> **Data under study**
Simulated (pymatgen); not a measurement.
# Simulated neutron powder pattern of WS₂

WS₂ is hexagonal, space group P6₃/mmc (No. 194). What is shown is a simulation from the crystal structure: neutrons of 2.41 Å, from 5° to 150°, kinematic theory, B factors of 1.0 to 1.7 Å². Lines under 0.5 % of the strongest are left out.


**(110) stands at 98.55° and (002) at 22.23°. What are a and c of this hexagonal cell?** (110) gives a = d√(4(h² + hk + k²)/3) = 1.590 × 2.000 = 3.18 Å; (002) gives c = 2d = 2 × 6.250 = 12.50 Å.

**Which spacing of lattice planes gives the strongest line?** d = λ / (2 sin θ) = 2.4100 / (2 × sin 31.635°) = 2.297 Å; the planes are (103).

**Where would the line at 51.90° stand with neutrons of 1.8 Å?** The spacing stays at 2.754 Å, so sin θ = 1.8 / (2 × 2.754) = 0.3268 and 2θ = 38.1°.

> **Work order**
Recreate the listing word for word, omitting nothing.

> **Answer space**
Simulated (pymatgen); not a measurement.
# Simulated neutron powder pattern of WS₂

WS₂ is hexagonal, space group P6₃/mmc (No. 194). What is shown is a simulation from the crystal structure: neutrons of 2.41 Å, from 5° to 150°, kinematic theory, B factors of 1.0 to 1.7 Å². Lines under 0.5 % of the strongest are left out.


**(110) stands at 98.55° and (002) at 22.23°. What are a and c of this hexagonal cell?** (110) gives a = d√(4(h² + hk + k²)/3) = 1.590 × 2.000 = 3.18 Å; (002) gives c = 2d = 2 × 6.250 = 12.50 Å.

**Which spacing of lattice planes gives the strongest line?** d = λ / (2 sin θ) = 2.4100 / (2 × sin 31.635°) = 2.297 Å; the planes are (103).

**Where would the line at 51.90° stand with neutrons of 1.8 Å?** The spacing stays at 2.754 Å, so sin θ = 1.8 / (2 × 2.754) = 0.3268 and 2θ = 38.1°.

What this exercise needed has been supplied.